▶ _STORED DATA_:
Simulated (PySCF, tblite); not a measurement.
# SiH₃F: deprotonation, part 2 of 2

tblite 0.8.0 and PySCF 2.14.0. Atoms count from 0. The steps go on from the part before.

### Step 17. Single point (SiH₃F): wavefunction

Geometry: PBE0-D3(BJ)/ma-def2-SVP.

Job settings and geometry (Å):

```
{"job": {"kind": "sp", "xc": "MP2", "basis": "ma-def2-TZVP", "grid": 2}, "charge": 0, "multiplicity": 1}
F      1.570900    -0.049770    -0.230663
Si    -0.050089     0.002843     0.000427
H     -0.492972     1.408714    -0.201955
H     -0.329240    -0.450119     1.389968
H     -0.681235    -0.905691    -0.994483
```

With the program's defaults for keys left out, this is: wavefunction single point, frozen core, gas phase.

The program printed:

▶ _TASK ITEM_: An exact copy of the data is needed, running from its first line through the line that holds "With the program's", and nothing beyond that.

▶ _WORKED SOLUTION_:
Simulated (PySCF, tblite); not a measurement.
# SiH₃F: deprotonation, part 2 of 2

tblite 0.8.0 and PySCF 2.14.0. Atoms count from 0. The steps go on from the part before.

### Step 17. Single point (SiH₃F): wavefunction

Geometry: PBE0-D3(BJ)/ma-def2-SVP.

Job settings and geometry (Å):

```
{"job": {"kind": "sp", "xc": "MP2", "basis": "ma-def2-TZVP", "grid": 2}, "charge": 0, "multiplicity": 1}
F      1.570900    -0.049770    -0.230663
Si    -0.050089     0.002843     0.000427
H     -0.492972     1.408714    -0.201955
H     -0.329240    -0.450119     1.389968
H     -0.681235    -0.905691    -0.994483
```

With the program's defaults for keys left out, this is: wavefunction single point, frozen core, gas phase.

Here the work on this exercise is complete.